- - -

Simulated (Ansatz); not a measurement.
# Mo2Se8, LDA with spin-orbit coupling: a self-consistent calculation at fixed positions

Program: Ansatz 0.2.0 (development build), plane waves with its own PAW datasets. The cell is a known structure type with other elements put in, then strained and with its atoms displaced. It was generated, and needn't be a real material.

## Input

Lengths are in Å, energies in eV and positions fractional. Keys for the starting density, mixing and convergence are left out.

- - -

**Action item**
Emit an exact copy of the lines spanning the start of the records to the line containing "# Mo2Se8, LDA", inclusive, and no other output.

**Your solution**
Simulated (Ansatz); not a measurement.
# Mo2Se8, LDA with spin-orbit coupling: a self-consistent calculation at fixed positions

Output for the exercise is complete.